▶ _The data_:
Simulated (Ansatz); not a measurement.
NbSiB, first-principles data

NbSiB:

▶ _Activity_:
Each entry above is to be duplicated exactly, with nothing left out.

▶ _Written response_:
Simulated (Ansatz); not a measurement.
NbSiB, first-principles data

NbSiB:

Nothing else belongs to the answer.